» **EXERCISE**:
Reproduce the material that follows, please, but only from its first line to the line containing "Frames of a", inclusive.

» **DATA TO EXAMINE**:
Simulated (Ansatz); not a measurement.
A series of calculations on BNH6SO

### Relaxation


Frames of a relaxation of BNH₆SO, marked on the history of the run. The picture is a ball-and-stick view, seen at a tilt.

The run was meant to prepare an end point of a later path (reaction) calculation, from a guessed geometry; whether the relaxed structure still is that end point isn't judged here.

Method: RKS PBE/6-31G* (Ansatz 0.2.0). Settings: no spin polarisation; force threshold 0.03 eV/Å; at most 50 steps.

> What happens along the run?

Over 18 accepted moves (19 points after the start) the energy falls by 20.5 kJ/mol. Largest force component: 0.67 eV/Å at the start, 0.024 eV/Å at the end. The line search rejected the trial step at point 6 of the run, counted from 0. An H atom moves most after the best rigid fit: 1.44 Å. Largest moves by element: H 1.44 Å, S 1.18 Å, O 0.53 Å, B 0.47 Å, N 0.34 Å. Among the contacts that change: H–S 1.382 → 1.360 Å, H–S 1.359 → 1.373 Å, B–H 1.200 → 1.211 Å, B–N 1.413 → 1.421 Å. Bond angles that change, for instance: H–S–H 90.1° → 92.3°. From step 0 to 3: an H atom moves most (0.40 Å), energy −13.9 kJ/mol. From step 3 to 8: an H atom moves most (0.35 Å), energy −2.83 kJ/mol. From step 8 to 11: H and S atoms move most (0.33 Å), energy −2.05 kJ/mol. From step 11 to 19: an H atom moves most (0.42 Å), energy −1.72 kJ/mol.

» **YOUR SOLUTION**:
Simulated (Ansatz); not a measurement.
A series of calculations on BNH6SO

### Relaxation


Frames of a relaxation of BNH₆SO, marked on the history of the run. The picture is a ball-and-stick view, seen at a tilt.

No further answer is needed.